#### WORK TASK
For the data below, give again exactly the lines from the one containing "17.34 | 0.00 |" through the one containing "23.8 | -9.99 |", both ends included, and no others.

#### RECORDS PROVIDED
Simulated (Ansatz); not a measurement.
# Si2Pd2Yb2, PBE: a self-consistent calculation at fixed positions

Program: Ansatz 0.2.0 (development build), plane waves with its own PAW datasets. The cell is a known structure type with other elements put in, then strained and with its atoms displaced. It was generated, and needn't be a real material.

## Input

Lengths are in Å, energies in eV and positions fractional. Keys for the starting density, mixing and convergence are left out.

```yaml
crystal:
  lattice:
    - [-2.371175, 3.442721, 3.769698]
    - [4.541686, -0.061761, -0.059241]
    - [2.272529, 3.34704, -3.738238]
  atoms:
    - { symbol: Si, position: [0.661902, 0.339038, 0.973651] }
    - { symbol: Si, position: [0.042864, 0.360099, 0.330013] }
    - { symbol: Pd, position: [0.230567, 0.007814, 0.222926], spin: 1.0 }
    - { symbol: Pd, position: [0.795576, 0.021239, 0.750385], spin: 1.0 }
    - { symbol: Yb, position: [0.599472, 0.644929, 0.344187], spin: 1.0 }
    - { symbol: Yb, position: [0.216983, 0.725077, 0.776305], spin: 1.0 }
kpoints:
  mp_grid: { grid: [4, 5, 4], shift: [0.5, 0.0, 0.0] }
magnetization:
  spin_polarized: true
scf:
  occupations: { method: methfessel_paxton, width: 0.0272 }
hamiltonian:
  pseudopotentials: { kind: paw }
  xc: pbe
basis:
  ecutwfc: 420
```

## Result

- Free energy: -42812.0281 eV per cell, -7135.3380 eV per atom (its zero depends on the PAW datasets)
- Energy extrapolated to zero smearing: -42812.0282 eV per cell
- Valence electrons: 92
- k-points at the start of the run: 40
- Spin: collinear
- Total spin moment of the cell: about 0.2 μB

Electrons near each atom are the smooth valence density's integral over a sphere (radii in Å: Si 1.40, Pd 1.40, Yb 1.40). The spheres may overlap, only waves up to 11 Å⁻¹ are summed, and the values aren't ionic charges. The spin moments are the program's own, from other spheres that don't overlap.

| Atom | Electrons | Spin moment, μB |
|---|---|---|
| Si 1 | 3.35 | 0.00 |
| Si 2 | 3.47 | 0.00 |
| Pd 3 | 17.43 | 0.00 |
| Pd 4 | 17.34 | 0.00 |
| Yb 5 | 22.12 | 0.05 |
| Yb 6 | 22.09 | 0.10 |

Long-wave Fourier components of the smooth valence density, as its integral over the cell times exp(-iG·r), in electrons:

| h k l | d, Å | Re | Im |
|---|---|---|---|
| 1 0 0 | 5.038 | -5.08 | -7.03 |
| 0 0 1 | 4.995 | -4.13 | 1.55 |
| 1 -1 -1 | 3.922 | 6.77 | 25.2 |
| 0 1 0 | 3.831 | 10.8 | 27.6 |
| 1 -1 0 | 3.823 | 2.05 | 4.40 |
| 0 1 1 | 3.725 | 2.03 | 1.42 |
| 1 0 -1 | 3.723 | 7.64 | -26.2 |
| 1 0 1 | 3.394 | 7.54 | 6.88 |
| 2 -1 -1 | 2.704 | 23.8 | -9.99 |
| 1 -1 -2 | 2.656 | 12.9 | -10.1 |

#### ANSWER BOX
| Pd 4 | 17.34 | 0.00 |
| Yb 5 | 22.12 | 0.05 |
| Yb 6 | 22.09 | 0.10 |

Long-wave Fourier components of the smooth valence density, as its integral over the cell times exp(-iG·r), in electrons:

| h k l | d, Å | Re | Im |
|---|---|---|---|
| 1 0 0 | 5.038 | -5.08 | -7.03 |
| 0 0 1 | 4.995 | -4.13 | 1.55 |
| 1 -1 -1 | 3.922 | 6.77 | 25.2 |
| 0 1 0 | 3.831 | 10.8 | 27.6 |
| 1 -1 0 | 3.823 | 2.05 | 4.40 |
| 0 1 1 | 3.725 | 2.03 | 1.42 |
| 1 0 -1 | 3.723 | 7.64 | -26.2 |
| 1 0 1 | 3.394 | 7.54 | 6.88 |
| 2 -1 -1 | 2.704 | 23.8 | -9.99 |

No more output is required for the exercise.